ACTIVITY: All of the records should be given back exactly and in full.

DATA TO EXAMINE:
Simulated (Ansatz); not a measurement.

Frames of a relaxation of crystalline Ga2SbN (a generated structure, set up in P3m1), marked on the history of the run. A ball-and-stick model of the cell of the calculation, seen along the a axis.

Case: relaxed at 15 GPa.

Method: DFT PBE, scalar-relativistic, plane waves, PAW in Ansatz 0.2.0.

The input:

PROBLEM SOLUTION:
Simulated (Ansatz); not a measurement.

Frames of a relaxation of crystalline Ga2SbN (a generated structure, set up in P3m1), marked on the history of the run. A ball-and-stick model of the cell of the calculation, seen along the a axis.

Case: relaxed at 15 GPa.

Method: DFT PBE, scalar-relativistic, plane waves, PAW in Ansatz 0.2.0.

The input:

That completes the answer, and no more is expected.